**Work request:** Repeat exactly the opening lines of the records, ending with the line that contains "cover atomic cores.*".

**Records supplied:**
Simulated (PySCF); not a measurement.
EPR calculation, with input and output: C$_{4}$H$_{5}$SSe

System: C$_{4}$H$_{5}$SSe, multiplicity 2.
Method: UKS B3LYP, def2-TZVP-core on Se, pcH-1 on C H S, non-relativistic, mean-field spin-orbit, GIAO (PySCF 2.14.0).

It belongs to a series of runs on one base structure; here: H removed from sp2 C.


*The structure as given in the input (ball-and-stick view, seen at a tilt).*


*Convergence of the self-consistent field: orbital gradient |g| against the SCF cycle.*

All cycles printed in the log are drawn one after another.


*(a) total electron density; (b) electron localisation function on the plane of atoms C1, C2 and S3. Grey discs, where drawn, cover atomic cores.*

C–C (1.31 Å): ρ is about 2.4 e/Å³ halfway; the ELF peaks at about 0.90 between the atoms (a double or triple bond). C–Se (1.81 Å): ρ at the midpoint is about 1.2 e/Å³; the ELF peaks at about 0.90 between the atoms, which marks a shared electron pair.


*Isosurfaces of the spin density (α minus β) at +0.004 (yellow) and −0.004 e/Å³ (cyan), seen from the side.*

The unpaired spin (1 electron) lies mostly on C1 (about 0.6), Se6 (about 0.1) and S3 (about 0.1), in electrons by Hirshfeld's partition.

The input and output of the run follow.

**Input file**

**Exercise output:**
Simulated (PySCF); not a measurement.
EPR calculation, with input and output: C$_{4}$H$_{5}$SSe

System: C$_{4}$H$_{5}$SSe, multiplicity 2.
Method: UKS B3LYP, def2-TZVP-core on Se, pcH-1 on C H S, non-relativistic, mean-field spin-orbit, GIAO (PySCF 2.14.0).

It belongs to a series of runs on one base structure; here: H removed from sp2 C.


*The structure as given in the input (ball-and-stick view, seen at a tilt).*


*Convergence of the self-consistent field: orbital gradient |g| against the SCF cycle.*

All cycles printed in the log are drawn one after another.


*(a) total electron density; (b) electron localisation function on the plane of atoms C1, C2 and S3. Grey discs, where drawn, cover atomic cores.*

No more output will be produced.